Work item - Top to bottom, every record is to be copied word for word.

═══ Dataset excerpts

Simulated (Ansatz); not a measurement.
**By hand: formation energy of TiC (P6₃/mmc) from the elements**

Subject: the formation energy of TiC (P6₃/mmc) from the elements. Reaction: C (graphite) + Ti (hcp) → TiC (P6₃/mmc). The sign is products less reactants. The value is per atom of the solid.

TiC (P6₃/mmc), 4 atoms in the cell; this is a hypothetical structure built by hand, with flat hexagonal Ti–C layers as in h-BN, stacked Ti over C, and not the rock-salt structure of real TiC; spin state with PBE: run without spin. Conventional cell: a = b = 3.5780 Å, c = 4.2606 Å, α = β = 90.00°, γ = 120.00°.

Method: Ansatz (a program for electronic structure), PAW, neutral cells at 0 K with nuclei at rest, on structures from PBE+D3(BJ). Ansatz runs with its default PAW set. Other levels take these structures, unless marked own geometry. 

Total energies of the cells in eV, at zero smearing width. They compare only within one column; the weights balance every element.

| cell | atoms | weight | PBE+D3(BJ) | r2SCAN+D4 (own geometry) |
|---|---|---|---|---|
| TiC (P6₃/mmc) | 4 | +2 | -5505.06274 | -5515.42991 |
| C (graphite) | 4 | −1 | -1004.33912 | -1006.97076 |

══════

Exercise answer -
Simulated (Ansatz); not a measurement.
**By hand: formation energy of TiC (P6₃/mmc) from the elements**

Subject: the formation energy of TiC (P6₃/mmc) from the elements. Reaction: C (graphite) + Ti (hcp) → TiC (P6₃/mmc). The sign is products less reactants. The value is per atom of the solid.

TiC (P6₃/mmc), 4 atoms in the cell; this is a hypothetical structure built by hand, with flat hexagonal Ti–C layers as in h-BN, stacked Ti over C, and not the rock-salt structure of real TiC; spin state with PBE: run without spin. Conventional cell: a = b = 3.5780 Å, c = 4.2606 Å, α = β = 90.00°, γ = 120.00°.

Method: Ansatz (a program for electronic structure), PAW, neutral cells at 0 K with nuclei at rest, on structures from PBE+D3(BJ). Ansatz runs with its default PAW set. Other levels take these structures, unless marked own geometry. 

Total energies of the cells in eV, at zero smearing width. They compare only within one column; the weights balance every element.

| cell | atoms | weight | PBE+D3(BJ) | r2SCAN+D4 (own geometry) |
|---|---|---|---|---|
| TiC (P6₃/mmc) | 4 | +2 | -5505.06274 | -5515.42991 |
| C (graphite) | 4 | −1 | -1004.33912 | -1006.97076 |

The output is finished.